-------------------------
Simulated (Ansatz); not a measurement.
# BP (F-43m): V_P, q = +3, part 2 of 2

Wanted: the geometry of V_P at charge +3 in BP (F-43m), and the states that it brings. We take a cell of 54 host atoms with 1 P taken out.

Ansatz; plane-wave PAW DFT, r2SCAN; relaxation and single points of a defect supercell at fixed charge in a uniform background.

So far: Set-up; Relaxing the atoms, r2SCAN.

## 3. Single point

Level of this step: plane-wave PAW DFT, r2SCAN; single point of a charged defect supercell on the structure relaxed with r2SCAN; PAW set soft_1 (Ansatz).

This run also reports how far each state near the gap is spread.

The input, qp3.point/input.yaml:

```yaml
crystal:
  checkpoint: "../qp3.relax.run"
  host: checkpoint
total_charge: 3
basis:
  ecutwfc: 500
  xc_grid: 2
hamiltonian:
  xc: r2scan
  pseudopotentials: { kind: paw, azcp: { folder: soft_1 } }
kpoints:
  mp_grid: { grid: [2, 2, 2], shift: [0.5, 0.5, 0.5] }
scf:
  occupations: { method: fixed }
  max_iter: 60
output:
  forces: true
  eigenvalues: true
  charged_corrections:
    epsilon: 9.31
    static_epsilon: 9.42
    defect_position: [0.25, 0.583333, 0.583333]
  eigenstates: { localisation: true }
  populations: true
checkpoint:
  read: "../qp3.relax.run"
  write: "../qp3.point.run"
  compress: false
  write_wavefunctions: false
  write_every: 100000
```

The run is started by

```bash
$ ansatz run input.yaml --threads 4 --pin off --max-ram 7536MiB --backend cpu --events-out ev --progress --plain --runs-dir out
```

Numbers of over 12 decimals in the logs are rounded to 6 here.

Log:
-------------------------

ASSIGNED TASK:
After locating the line holding "## 3. Single point" above, output exactly that line and every line after it through the line holding "Numbers of over". Include nothing else.

SOLUTION:
## 3. Single point

Level of this step: plane-wave PAW DFT, r2SCAN; single point of a charged defect supercell on the structure relaxed with r2SCAN; PAW set soft_1 (Ansatz).

This run also reports how far each state near the gap is spread.

The input, qp3.point/input.yaml:

```yaml
crystal:
  checkpoint: "../qp3.relax.run"
  host: checkpoint
total_charge: 3
basis:
  ecutwfc: 500
  xc_grid: 2
hamiltonian:
  xc: r2scan
  pseudopotentials: { kind: paw, azcp: { folder: soft_1 } }
kpoints:
  mp_grid: { grid: [2, 2, 2], shift: [0.5, 0.5, 0.5] }
scf:
  occupations: { method: fixed }
  max_iter: 60
output:
  forces: true
  eigenvalues: true
  charged_corrections:
    epsilon: 9.31
    static_epsilon: 9.42
    defect_position: [0.25, 0.583333, 0.583333]
  eigenstates: { localisation: true }
  populations: true
checkpoint:
  read: "../qp3.relax.run"
  write: "../qp3.point.run"
  compress: false
  write_wavefunctions: false
  write_every: 100000
```

The run is started by

```bash
$ ansatz run input.yaml --threads 4 --pin off --max-ram 7536MiB --backend cpu --events-out ev --progress --plain --runs-dir out
```

Numbers of over 12 decimals in the logs are rounded to 6 here.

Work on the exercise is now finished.